DATA START
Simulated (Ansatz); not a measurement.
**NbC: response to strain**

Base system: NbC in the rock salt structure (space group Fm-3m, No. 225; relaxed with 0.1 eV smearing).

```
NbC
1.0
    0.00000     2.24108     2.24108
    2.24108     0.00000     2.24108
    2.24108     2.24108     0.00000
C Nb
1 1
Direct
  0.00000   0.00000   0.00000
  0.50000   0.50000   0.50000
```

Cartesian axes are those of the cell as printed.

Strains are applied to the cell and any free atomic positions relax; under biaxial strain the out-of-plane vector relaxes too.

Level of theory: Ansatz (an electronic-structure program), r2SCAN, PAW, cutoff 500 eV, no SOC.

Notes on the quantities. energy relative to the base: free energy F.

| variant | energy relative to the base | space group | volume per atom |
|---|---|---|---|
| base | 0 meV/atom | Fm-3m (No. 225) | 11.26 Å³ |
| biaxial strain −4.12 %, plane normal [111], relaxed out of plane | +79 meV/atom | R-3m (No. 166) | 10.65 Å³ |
DATA END

Please set down all the data word for word.

TASK OUTPUT —
Simulated (Ansatz); not a measurement.
**NbC: response to strain**

Base system: NbC in the rock salt structure (space group Fm-3m, No. 225; relaxed with 0.1 eV smearing).

```
NbC
1.0
    0.00000     2.24108     2.24108
    2.24108     0.00000     2.24108
    2.24108     2.24108     0.00000
C Nb
1 1
Direct
  0.00000   0.00000   0.00000
  0.50000   0.50000   0.50000
```

Cartesian axes are those of the cell as printed.

Strains are applied to the cell and any free atomic positions relax; under biaxial strain the out-of-plane vector relaxes too.

Level of theory: Ansatz (an electronic-structure program), r2SCAN, PAW, cutoff 500 eV, no SOC.

Notes on the quantities. energy relative to the base: free energy F.

| variant | energy relative to the base | space group | volume per atom |
|---|---|---|---|
| base | 0 meV/atom | Fm-3m (No. 225) | 11.26 Å³ |
| biaxial strain −4.12 %, plane normal [111], relaxed out of plane | +79 meV/atom | R-3m (No. 166) | 10.65 Å³ |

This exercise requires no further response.